§ **Task item**
Could you print each of the records below exactly?

Record extracts section start

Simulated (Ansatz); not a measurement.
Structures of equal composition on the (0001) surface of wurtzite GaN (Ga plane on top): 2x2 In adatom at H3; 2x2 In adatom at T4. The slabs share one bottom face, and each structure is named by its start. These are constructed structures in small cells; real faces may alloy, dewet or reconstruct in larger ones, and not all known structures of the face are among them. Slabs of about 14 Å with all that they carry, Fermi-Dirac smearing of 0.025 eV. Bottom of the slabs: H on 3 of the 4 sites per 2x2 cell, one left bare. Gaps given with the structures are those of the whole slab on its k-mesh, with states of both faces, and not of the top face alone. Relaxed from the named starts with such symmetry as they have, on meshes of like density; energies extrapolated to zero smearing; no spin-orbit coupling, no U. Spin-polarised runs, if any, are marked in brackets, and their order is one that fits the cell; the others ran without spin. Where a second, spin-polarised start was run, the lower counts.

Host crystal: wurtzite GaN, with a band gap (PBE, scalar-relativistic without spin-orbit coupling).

Record extracts section end

§ **Problem solution**
Simulated (Ansatz); not a measurement.
Structures of equal composition on the (0001) surface of wurtzite GaN (Ga plane on top): 2x2 In adatom at H3; 2x2 In adatom at T4. The slabs share one bottom face, and each structure is named by its start. These are constructed structures in small cells; real faces may alloy, dewet or reconstruct in larger ones, and not all known structures of the face are among them. Slabs of about 14 Å with all that they carry, Fermi-Dirac smearing of 0.025 eV. Bottom of the slabs: H on 3 of the 4 sites per 2x2 cell, one left bare. Gaps given with the structures are those of the whole slab on its k-mesh, with states of both faces, and not of the top face alone. Relaxed from the named starts with such symmetry as they have, on meshes of like density; energies extrapolated to zero smearing; no spin-orbit coupling, no U. Spin-polarised runs, if any, are marked in brackets, and their order is one that fits the cell; the others ran without spin. Where a second, spin-polarised start was run, the lower counts.

Host crystal: wurtzite GaN, with a band gap (PBE, scalar-relativistic without spin-orbit coupling).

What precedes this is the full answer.